Assignment >>
Beginning with the first line of the material, set down each line exactly as written, up to and including the line with "## (3) Ground state".

Material supplied >>
::::::
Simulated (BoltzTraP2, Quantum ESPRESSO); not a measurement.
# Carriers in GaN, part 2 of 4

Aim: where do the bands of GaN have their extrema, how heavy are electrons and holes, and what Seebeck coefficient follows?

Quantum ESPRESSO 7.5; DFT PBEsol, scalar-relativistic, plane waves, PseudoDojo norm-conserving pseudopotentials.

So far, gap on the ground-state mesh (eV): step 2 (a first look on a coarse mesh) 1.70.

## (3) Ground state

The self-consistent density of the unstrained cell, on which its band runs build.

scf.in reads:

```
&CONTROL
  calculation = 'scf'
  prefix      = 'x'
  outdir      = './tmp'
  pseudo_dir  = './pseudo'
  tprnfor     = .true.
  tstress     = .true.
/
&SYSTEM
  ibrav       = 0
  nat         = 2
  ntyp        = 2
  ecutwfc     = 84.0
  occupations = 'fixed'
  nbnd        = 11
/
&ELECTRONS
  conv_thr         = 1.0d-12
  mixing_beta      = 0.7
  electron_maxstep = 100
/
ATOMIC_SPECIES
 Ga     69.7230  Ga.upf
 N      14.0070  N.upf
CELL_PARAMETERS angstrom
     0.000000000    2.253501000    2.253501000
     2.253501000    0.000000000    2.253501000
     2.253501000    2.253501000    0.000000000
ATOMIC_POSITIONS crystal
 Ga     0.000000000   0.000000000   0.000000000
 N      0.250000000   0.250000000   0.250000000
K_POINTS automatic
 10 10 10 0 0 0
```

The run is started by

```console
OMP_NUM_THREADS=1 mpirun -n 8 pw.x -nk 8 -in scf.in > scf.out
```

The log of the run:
::::::

Answer space >>
Simulated (BoltzTraP2, Quantum ESPRESSO); not a measurement.
# Carriers in GaN, part 2 of 4

Aim: where do the bands of GaN have their extrema, how heavy are electrons and holes, and what Seebeck coefficient follows?

Quantum ESPRESSO 7.5; DFT PBEsol, scalar-relativistic, plane waves, PseudoDojo norm-conserving pseudopotentials.

So far, gap on the ground-state mesh (eV): step 2 (a first look on a coarse mesh) 1.70.

## (3) Ground state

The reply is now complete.